__Activity__: Set the data down again so that every line matches exactly.

__Information supplied__:
· · · · · · ·
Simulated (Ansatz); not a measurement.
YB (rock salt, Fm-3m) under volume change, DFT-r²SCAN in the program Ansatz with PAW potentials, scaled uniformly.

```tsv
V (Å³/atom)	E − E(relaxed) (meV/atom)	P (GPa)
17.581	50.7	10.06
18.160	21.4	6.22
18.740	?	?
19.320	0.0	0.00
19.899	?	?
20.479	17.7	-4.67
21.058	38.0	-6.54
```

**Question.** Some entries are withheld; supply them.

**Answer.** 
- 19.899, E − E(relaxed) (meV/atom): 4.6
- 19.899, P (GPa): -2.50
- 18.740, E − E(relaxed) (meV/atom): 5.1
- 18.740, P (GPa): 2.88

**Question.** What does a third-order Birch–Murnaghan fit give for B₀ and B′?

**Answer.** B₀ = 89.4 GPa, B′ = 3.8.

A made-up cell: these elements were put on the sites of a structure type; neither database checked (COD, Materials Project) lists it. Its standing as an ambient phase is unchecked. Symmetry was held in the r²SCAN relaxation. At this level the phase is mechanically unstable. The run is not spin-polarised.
· · · · · · ·

__Written answer__:
Simulated (Ansatz); not a measurement.
YB (rock salt, Fm-3m) under volume change, DFT-r²SCAN in the program Ansatz with PAW potentials, scaled uniformly.

```tsv
V (Å³/atom)	E − E(relaxed) (meV/atom)	P (GPa)
17.581	50.7	10.06
18.160	21.4	6.22
18.740	?	?
19.320	0.0	0.00
19.899	?	?
20.479	17.7	-4.67
21.058	38.0	-6.54
```

**Question.** Some entries are withheld; supply them.

**Answer.** 
- 19.899, E − E(relaxed) (meV/atom): 4.6
- 19.899, P (GPa): -2.50
- 18.740, E − E(relaxed) (meV/atom): 5.1
- 18.740, P (GPa): 2.88

**Question.** What does a third-order Birch–Murnaghan fit give for B₀ and B′?

**Answer.** B₀ = 89.4 GPa, B′ = 3.8.

A made-up cell: these elements were put on the sites of a structure type; neither database checked (COD, Materials Project) lists it. Its standing as an ambient phase is unchecked. Symmetry was held in the r²SCAN relaxation. At this level the phase is mechanically unstable. The run is not spin-polarised.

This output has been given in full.